▸ **Work request**: Reproduce each entry below in full, exactly as it was given.

*** Block opens ***
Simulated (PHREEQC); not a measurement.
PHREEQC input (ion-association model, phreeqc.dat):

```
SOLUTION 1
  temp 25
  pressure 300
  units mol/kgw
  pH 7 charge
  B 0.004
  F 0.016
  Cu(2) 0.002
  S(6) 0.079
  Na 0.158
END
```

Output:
*** Block closes ***

▸ **Task result**:
Simulated (PHREEQC); not a measurement.
PHREEQC input (ion-association model, phreeqc.dat):

```
SOLUTION 1
  temp 25
  pressure 300
  units mol/kgw
  pH 7 charge
  B 0.004
  F 0.016
  Cu(2) 0.002
  S(6) 0.079
  Na 0.158
END
```

Output:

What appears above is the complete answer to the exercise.